◆ Data to examine ◆
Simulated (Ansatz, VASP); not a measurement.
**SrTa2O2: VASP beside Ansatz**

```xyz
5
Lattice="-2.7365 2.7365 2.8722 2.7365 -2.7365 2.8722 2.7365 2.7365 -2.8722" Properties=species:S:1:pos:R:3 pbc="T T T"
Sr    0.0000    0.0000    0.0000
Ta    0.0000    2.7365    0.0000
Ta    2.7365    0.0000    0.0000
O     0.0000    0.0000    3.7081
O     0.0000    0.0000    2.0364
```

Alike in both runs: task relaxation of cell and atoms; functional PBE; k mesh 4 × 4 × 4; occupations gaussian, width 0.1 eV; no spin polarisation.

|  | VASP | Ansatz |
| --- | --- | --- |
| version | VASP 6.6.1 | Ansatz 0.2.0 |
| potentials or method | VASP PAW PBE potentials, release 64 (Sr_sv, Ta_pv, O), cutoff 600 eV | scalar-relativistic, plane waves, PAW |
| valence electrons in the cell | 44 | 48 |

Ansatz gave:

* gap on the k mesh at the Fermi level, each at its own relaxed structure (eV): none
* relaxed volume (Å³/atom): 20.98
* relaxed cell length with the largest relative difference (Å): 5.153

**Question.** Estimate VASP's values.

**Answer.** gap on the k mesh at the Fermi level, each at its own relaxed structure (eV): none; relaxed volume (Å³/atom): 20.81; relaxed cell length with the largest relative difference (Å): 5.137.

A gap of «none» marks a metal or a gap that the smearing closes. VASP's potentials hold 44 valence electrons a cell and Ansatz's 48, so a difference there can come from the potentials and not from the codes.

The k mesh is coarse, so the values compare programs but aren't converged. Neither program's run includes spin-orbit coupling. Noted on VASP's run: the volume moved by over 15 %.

◆ Requirement ◆
Reply with the lines from the first line of the entries through the line that contains "from the codes.", repeated exactly with both ends kept, and with nothing else.

◆ Solution ◆
Simulated (Ansatz, VASP); not a measurement.
**SrTa2O2: VASP beside Ansatz**

```xyz
5
Lattice="-2.7365 2.7365 2.8722 2.7365 -2.7365 2.8722 2.7365 2.7365 -2.8722" Properties=species:S:1:pos:R:3 pbc="T T T"
Sr    0.0000    0.0000    0.0000
Ta    0.0000    2.7365    0.0000
Ta    2.7365    0.0000    0.0000
O     0.0000    0.0000    3.7081
O     0.0000    0.0000    2.0364
```

Alike in both runs: task relaxation of cell and atoms; functional PBE; k mesh 4 × 4 × 4; occupations gaussian, width 0.1 eV; no spin polarisation.

|  | VASP | Ansatz |
| --- | --- | --- |
| version | VASP 6.6.1 | Ansatz 0.2.0 |
| potentials or method | VASP PAW PBE potentials, release 64 (Sr_sv, Ta_pv, O), cutoff 600 eV | scalar-relativistic, plane waves, PAW |
| valence electrons in the cell | 44 | 48 |

Ansatz gave:

* gap on the k mesh at the Fermi level, each at its own relaxed structure (eV): none
* relaxed volume (Å³/atom): 20.98
* relaxed cell length with the largest relative difference (Å): 5.153

**Question.** Estimate VASP's values.

**Answer.** gap on the k mesh at the Fermi level, each at its own relaxed structure (eV): none; relaxed volume (Å³/atom): 20.81; relaxed cell length with the largest relative difference (Å): 5.137.

A gap of «none» marks a metal or a gap that the smearing closes. VASP's potentials hold 44 valence electrons a cell and Ansatz's 48, so a difference there can come from the potentials and not from the codes.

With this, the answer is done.